▶ _DATA EXCERPTS_:
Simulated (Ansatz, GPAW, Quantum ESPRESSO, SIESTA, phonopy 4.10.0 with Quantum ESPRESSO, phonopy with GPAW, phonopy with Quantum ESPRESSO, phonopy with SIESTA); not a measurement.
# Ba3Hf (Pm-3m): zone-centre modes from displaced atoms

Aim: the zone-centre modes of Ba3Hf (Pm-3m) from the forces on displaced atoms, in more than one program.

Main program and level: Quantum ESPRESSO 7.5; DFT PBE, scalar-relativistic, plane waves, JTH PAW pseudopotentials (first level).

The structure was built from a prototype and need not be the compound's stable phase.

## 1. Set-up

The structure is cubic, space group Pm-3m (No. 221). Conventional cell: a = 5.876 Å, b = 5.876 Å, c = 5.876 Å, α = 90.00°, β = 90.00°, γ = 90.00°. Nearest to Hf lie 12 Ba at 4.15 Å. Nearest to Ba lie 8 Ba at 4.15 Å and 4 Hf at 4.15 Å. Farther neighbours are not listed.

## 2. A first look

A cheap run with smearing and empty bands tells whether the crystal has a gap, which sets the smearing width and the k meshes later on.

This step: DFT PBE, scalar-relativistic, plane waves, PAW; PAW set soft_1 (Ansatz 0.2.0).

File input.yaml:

▶ _WORK TASK_: The full listing above needs to be given again exactly.

▶ _TASK SOLUTION_:
Simulated (Ansatz, GPAW, Quantum ESPRESSO, SIESTA, phonopy 4.10.0 with Quantum ESPRESSO, phonopy with GPAW, phonopy with Quantum ESPRESSO, phonopy with SIESTA); not a measurement.
# Ba3Hf (Pm-3m): zone-centre modes from displaced atoms

Aim: the zone-centre modes of Ba3Hf (Pm-3m) from the forces on displaced atoms, in more than one program.

Main program and level: Quantum ESPRESSO 7.5; DFT PBE, scalar-relativistic, plane waves, JTH PAW pseudopotentials (first level).

The structure was built from a prototype and need not be the compound's stable phase.

## 1. Set-up

The structure is cubic, space group Pm-3m (No. 221). Conventional cell: a = 5.876 Å, b = 5.876 Å, c = 5.876 Å, α = 90.00°, β = 90.00°, γ = 90.00°. Nearest to Hf lie 12 Ba at 4.15 Å. Nearest to Ba lie 8 Ba at 4.15 Å and 4 Hf at 4.15 Å. Farther neighbours are not listed.

## 2. A first look

A cheap run with smearing and empty bands tells whether the crystal has a gap, which sets the smearing width and the k meshes later on.

This step: DFT PBE, scalar-relativistic, plane waves, PAW; PAW set soft_1 (Ansatz 0.2.0).

File input.yaml:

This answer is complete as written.